*Task item:*
Please give back, word for word, each line from the start of the entries through the one in which "Aim: the structure, spin" is found.

*** Opening Given entries ***

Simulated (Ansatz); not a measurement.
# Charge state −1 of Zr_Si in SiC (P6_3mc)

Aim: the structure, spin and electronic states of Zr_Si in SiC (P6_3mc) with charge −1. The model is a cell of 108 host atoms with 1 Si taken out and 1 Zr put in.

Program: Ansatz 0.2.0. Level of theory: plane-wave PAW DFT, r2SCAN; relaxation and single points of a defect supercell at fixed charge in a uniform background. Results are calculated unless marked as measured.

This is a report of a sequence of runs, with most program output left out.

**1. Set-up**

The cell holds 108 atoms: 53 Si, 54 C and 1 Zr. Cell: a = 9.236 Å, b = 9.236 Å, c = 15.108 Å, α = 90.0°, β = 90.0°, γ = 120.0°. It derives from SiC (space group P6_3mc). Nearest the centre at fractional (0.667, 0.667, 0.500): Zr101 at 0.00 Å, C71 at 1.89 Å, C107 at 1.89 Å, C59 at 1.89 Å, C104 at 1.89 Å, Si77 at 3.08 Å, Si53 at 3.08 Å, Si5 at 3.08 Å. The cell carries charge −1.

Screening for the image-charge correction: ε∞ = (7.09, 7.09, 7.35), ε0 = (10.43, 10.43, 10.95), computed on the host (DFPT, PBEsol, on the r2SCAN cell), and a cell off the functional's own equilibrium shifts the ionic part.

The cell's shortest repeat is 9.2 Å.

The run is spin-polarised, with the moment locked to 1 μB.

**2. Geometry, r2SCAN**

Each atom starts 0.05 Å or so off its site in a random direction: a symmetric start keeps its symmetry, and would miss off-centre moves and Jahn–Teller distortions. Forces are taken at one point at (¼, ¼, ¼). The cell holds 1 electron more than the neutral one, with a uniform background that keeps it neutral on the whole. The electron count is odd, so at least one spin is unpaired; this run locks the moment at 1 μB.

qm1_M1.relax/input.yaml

*** Closing Given entries ***

*Written response:*
Simulated (Ansatz); not a measurement.
# Charge state −1 of Zr_Si in SiC (P6_3mc)

Aim: the structure, spin and electronic states of Zr_Si in SiC (P6_3mc) with charge −1. The model is a cell of 108 host atoms with 1 Si taken out and 1 Zr put in.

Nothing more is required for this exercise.